◆ **Requirement**
Starting with the first line of the data that follows, transcribe every line verbatim until the line containing "string for it.**" has been transcribed.

*** Opening Information shown ***
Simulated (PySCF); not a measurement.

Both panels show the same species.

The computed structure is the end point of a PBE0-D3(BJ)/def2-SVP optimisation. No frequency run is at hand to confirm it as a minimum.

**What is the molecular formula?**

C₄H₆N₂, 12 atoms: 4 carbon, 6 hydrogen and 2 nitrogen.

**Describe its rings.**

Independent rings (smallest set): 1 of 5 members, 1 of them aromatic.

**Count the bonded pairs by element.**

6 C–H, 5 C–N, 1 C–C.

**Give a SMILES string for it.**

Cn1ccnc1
*** Closing Information shown ***

◆ **Your solution**
Simulated (PySCF); not a measurement.

Both panels show the same species.

The computed structure is the end point of a PBE0-D3(BJ)/def2-SVP optimisation. No frequency run is at hand to confirm it as a minimum.

**What is the molecular formula?**

C₄H₆N₂, 12 atoms: 4 carbon, 6 hydrogen and 2 nitrogen.

**Describe its rings.**

Independent rings (smallest set): 1 of 5 members, 1 of them aromatic.

**Count the bonded pairs by element.**

6 C–H, 5 C–N, 1 C–C.

**Give a SMILES string for it.**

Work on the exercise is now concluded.